○ ○ ○ ○ ○ ○ ○
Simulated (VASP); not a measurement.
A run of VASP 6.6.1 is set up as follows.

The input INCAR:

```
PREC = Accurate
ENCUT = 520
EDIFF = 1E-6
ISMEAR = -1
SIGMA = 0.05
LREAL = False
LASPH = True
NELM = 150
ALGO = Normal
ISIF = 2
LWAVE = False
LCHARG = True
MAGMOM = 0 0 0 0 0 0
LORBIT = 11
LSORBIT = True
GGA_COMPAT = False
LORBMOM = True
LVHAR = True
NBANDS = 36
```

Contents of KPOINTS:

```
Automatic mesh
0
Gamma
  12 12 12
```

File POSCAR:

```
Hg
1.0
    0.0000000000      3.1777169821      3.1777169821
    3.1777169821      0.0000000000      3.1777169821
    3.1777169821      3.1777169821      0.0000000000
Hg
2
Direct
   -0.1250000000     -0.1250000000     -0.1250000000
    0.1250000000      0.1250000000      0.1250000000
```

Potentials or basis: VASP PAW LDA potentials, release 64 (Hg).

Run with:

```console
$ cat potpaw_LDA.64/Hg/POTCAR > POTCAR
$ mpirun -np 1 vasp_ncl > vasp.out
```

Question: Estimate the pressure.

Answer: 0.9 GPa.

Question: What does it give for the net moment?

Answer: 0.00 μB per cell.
○ ○ ○ ○ ○ ○ ○

→ **Work instruction**: Repeat all of the data shown above, exactly as it appears.

→ **Answer space**:
Simulated (VASP); not a measurement.
A run of VASP 6.6.1 is set up as follows.

The input INCAR:

```
PREC = Accurate
ENCUT = 520
EDIFF = 1E-6
ISMEAR = -1
SIGMA = 0.05
LREAL = False
LASPH = True
NELM = 150
ALGO = Normal
ISIF = 2
LWAVE = False
LCHARG = True
MAGMOM = 0 0 0 0 0 0
LORBIT = 11
LSORBIT = True
GGA_COMPAT = False
LORBMOM = True
LVHAR = True
NBANDS = 36
```

Contents of KPOINTS:

```
Automatic mesh
0
Gamma
  12 12 12
```

File POSCAR:

```
Hg
1.0
    0.0000000000      3.1777169821      3.1777169821
    3.1777169821      0.0000000000      3.1777169821
    3.1777169821      3.1777169821      0.0000000000
Hg
2
Direct
   -0.1250000000     -0.1250000000     -0.1250000000
    0.1250000000      0.1250000000      0.1250000000
```

Potentials or basis: VASP PAW LDA potentials, release 64 (Hg).

Run with:

```console
$ cat potpaw_LDA.64/Hg/POTCAR > POTCAR
$ mpirun -np 1 vasp_ncl > vasp.out
```

Question: Estimate the pressure.

Answer: 0.9 GPa.

Question: What does it give for the net moment?

Answer: 0.00 μB per cell.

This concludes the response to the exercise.